Supplied data ▸
==================================================
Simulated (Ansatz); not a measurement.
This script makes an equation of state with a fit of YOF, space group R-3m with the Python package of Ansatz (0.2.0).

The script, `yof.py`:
==================================================

Requirement ▸
Quote all of the entries exactly as they appear.

Exercise response ▸
Simulated (Ansatz); not a measurement.
This script makes an equation of state with a fit of YOF, space group R-3m with the Python package of Ansatz (0.2.0).

The script, `yof.py`:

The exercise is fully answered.